→ Exercise
Everything from the first line of the records below through the line containing "Atom | Electrons |" is to be retyped exactly; leave out the rest.

→ Data section
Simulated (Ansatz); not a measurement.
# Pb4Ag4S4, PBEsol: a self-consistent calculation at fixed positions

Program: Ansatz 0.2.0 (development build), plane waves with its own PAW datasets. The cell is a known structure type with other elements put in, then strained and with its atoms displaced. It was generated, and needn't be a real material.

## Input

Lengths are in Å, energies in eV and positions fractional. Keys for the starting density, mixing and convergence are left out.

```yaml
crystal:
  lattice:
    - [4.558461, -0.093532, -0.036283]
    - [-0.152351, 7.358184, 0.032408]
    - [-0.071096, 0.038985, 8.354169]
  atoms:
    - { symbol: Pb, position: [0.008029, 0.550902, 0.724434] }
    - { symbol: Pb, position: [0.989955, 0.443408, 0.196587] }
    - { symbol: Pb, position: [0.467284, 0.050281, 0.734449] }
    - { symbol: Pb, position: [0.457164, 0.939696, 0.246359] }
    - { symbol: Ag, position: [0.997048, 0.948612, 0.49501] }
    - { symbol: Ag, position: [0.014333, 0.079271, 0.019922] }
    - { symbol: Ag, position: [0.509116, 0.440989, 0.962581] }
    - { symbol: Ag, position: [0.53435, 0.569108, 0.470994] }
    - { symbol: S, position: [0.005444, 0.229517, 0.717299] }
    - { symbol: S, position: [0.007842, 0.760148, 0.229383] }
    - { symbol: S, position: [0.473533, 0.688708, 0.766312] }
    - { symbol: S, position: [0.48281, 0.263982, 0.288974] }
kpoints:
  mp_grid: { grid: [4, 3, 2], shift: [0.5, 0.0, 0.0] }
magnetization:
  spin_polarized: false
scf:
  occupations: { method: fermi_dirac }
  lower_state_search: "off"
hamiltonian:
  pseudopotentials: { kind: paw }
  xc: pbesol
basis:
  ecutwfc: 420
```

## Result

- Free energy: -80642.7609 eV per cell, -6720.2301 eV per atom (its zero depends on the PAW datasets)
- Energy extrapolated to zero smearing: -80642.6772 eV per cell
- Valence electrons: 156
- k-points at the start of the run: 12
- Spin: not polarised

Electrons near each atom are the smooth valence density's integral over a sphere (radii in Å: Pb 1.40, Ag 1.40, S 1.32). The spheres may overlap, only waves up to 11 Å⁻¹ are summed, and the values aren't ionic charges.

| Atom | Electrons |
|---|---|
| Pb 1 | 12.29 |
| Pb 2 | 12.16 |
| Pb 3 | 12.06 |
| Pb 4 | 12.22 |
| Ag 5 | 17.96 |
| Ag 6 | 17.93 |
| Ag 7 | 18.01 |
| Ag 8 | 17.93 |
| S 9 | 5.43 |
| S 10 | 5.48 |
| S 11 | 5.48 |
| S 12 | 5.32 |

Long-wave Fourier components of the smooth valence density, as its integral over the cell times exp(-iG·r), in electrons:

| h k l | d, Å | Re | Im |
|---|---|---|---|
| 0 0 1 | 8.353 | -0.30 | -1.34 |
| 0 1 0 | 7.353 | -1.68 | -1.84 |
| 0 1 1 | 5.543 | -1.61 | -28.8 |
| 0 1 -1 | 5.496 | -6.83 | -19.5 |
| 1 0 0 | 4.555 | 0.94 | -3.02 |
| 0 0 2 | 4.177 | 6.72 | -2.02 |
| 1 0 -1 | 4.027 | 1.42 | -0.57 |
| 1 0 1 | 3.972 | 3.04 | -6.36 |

→ Answer area
Simulated (Ansatz); not a measurement.
# Pb4Ag4S4, PBEsol: a self-consistent calculation at fixed positions

Program: Ansatz 0.2.0 (development build), plane waves with its own PAW datasets. The cell is a known structure type with other elements put in, then strained and with its atoms displaced. It was generated, and needn't be a real material.

## Input

Lengths are in Å, energies in eV and positions fractional. Keys for the starting density, mixing and convergence are left out.

```yaml
crystal:
  lattice:
    - [4.558461, -0.093532, -0.036283]
    - [-0.152351, 7.358184, 0.032408]
    - [-0.071096, 0.038985, 8.354169]
  atoms:
    - { symbol: Pb, position: [0.008029, 0.550902, 0.724434] }
    - { symbol: Pb, position: [0.989955, 0.443408, 0.196587] }
    - { symbol: Pb, position: [0.467284, 0.050281, 0.734449] }
    - { symbol: Pb, position: [0.457164, 0.939696, 0.246359] }
    - { symbol: Ag, position: [0.997048, 0.948612, 0.49501] }
    - { symbol: Ag, position: [0.014333, 0.079271, 0.019922] }
    - { symbol: Ag, position: [0.509116, 0.440989, 0.962581] }
    - { symbol: Ag, position: [0.53435, 0.569108, 0.470994] }
    - { symbol: S, position: [0.005444, 0.229517, 0.717299] }
    - { symbol: S, position: [0.007842, 0.760148, 0.229383] }
    - { symbol: S, position: [0.473533, 0.688708, 0.766312] }
    - { symbol: S, position: [0.48281, 0.263982, 0.288974] }
kpoints:
  mp_grid: { grid: [4, 3, 2], shift: [0.5, 0.0, 0.0] }
magnetization:
  spin_polarized: false
scf:
  occupations: { method: fermi_dirac }
  lower_state_search: "off"
hamiltonian:
  pseudopotentials: { kind: paw }
  xc: pbesol
basis:
  ecutwfc: 420
```

## Result

- Free energy: -80642.7609 eV per cell, -6720.2301 eV per atom (its zero depends on the PAW datasets)
- Energy extrapolated to zero smearing: -80642.6772 eV per cell
- Valence electrons: 156
- k-points at the start of the run: 12
- Spin: not polarised

Electrons near each atom are the smooth valence density's integral over a sphere (radii in Å: Pb 1.40, Ag 1.40, S 1.32). The spheres may overlap, only waves up to 11 Å⁻¹ are summed, and the values aren't ionic charges.

| Atom | Electrons |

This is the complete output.